**********

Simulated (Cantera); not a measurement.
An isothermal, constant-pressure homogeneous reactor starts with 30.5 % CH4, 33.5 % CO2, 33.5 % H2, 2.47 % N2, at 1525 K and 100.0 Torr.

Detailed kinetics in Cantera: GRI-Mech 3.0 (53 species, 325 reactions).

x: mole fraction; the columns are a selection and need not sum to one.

**********

Required action = Only the lines above starting with the one with "An isothermal, constant-pressure" and going through the one with "Detailed kinetics in" are to be copied, word for word and with both ends kept.

Worked solution =
An isothermal, constant-pressure homogeneous reactor starts with 30.5 % CH4, 33.5 % CO2, 33.5 % H2, 2.47 % N2, at 1525 K and 100.0 Torr.

Detailed kinetics in Cantera: GRI-Mech 3.0 (53 species, 325 reactions).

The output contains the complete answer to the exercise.